> _DATASET EXTRACT_
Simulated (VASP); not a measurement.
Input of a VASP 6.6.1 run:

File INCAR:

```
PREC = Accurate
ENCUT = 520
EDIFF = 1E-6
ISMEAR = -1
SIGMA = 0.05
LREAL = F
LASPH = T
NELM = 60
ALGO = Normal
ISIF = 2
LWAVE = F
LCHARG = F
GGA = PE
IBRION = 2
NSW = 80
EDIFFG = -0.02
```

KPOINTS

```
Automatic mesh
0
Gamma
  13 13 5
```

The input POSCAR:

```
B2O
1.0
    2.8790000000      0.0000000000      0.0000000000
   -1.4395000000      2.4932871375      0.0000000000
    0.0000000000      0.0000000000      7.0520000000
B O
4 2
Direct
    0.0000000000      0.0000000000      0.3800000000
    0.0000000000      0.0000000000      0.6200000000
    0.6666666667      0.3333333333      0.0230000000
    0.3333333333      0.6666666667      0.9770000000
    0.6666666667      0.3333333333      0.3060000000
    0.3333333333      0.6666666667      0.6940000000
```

> _BRIEF_
Each line above must be returned exactly as written.

> _EXERCISE SOLUTION_
Simulated (VASP); not a measurement.
Input of a VASP 6.6.1 run:

File INCAR:

```
PREC = Accurate
ENCUT = 520
EDIFF = 1E-6
ISMEAR = -1
SIGMA = 0.05
LREAL = F
LASPH = T
NELM = 60
ALGO = Normal
ISIF = 2
LWAVE = F
LCHARG = F
GGA = PE
IBRION = 2
NSW = 80
EDIFFG = -0.02
```

KPOINTS

```
Automatic mesh
0
Gamma
  13 13 5
```

The input POSCAR:

```
B2O
1.0
    2.8790000000      0.0000000000      0.0000000000
   -1.4395000000      2.4932871375      0.0000000000
    0.0000000000      0.0000000000      7.0520000000
B O
4 2
Direct
    0.0000000000      0.0000000000      0.3800000000
    0.0000000000      0.0000000000      0.6200000000
    0.6666666667      0.3333333333      0.0230000000
    0.3333333333      0.6666666667      0.9770000000
    0.6666666667      0.3333333333      0.3060000000
    0.3333333333      0.6666666667      0.6940000000
```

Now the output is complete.